ACTIVITY:
Produce an exact copy of the listing.

SUPPLIED DATA:
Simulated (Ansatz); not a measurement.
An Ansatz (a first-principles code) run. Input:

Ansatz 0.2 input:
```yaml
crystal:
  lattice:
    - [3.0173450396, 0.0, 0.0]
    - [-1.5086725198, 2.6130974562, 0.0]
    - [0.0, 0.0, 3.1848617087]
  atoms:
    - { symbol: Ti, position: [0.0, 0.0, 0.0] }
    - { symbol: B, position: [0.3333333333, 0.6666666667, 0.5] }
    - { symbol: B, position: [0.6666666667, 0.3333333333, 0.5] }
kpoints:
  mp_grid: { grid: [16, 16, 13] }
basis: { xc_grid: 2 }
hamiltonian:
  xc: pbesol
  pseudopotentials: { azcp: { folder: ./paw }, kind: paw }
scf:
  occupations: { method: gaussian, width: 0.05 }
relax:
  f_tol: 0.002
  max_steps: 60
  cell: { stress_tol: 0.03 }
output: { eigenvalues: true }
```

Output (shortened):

EXERCISE RESPONSE:
Simulated (Ansatz); not a measurement.
An Ansatz (a first-principles code) run. Input:

Ansatz 0.2 input:
```yaml
crystal:
  lattice:
    - [3.0173450396, 0.0, 0.0]
    - [-1.5086725198, 2.6130974562, 0.0]
    - [0.0, 0.0, 3.1848617087]
  atoms:
    - { symbol: Ti, position: [0.0, 0.0, 0.0] }
    - { symbol: B, position: [0.3333333333, 0.6666666667, 0.5] }
    - { symbol: B, position: [0.6666666667, 0.3333333333, 0.5] }
kpoints:
  mp_grid: { grid: [16, 16, 13] }
basis: { xc_grid: 2 }
hamiltonian:
  xc: pbesol
  pseudopotentials: { azcp: { folder: ./paw }, kind: paw }
scf:
  occupations: { method: gaussian, width: 0.05 }
relax:
  f_tol: 0.002
  max_steps: 60
  cell: { stress_tol: 0.03 }
output: { eigenvalues: true }
```

Output (shortened):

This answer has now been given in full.